■ RECORD SET

#####

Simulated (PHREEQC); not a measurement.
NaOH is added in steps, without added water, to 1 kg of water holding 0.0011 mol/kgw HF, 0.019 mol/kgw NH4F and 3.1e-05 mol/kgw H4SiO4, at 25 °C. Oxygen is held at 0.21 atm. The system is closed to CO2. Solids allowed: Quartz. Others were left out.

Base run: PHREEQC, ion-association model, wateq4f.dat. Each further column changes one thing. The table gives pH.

#####

■ WORK ORDER
None of the records may be left out; each is to be restated exactly.

■ TASK RESULT
Simulated (PHREEQC); not a measurement.
NaOH is added in steps, without added water, to 1 kg of water holding 0.0011 mol/kgw HF, 0.019 mol/kgw NH4F and 3.1e-05 mol/kgw H4SiO4, at 25 °C. Oxygen is held at 0.21 atm. The system is closed to CO2. Solids allowed: Quartz. Others were left out.

Base run: PHREEQC, ion-association model, wateq4f.dat. Each further column changes one thing. The table gives pH.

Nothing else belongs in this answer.